▸ Available data
* * * * *

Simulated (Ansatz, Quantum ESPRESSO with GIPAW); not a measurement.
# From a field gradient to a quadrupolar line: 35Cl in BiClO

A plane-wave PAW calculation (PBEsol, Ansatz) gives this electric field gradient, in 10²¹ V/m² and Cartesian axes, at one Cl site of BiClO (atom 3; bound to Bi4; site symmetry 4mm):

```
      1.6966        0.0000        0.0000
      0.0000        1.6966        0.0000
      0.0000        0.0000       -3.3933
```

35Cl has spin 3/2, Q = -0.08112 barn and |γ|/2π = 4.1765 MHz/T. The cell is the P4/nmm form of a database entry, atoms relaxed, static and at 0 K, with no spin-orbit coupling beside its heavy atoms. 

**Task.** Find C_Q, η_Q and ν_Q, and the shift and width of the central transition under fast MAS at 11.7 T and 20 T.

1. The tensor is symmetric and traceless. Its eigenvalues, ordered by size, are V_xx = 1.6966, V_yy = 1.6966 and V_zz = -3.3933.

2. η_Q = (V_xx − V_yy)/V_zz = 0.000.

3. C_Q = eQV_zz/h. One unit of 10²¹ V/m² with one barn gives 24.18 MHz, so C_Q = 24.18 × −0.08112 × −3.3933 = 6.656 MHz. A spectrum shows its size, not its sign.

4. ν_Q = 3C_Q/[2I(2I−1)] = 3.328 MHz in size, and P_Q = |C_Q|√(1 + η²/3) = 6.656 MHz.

* * * * *

▸ Exercise
The records above need to be output again, verbatim.

▸ Exercise answer
Simulated (Ansatz, Quantum ESPRESSO with GIPAW); not a measurement.
# From a field gradient to a quadrupolar line: 35Cl in BiClO

A plane-wave PAW calculation (PBEsol, Ansatz) gives this electric field gradient, in 10²¹ V/m² and Cartesian axes, at one Cl site of BiClO (atom 3; bound to Bi4; site symmetry 4mm):

```
      1.6966        0.0000        0.0000
      0.0000        1.6966        0.0000
      0.0000        0.0000       -3.3933
```

35Cl has spin 3/2, Q = -0.08112 barn and |γ|/2π = 4.1765 MHz/T. The cell is the P4/nmm form of a database entry, atoms relaxed, static and at 0 K, with no spin-orbit coupling beside its heavy atoms. 

**Task.** Find C_Q, η_Q and ν_Q, and the shift and width of the central transition under fast MAS at 11.7 T and 20 T.

1. The tensor is symmetric and traceless. Its eigenvalues, ordered by size, are V_xx = 1.6966, V_yy = 1.6966 and V_zz = -3.3933.

2. η_Q = (V_xx − V_yy)/V_zz = 0.000.

3. C_Q = eQV_zz/h. One unit of 10²¹ V/m² with one barn gives 24.18 MHz, so C_Q = 24.18 × −0.08112 × −3.3933 = 6.656 MHz. A spectrum shows its size, not its sign.

4. ν_Q = 3C_Q/[2I(2I−1)] = 3.328 MHz in size, and P_Q = |C_Q|√(1 + η²/3) = 6.656 MHz.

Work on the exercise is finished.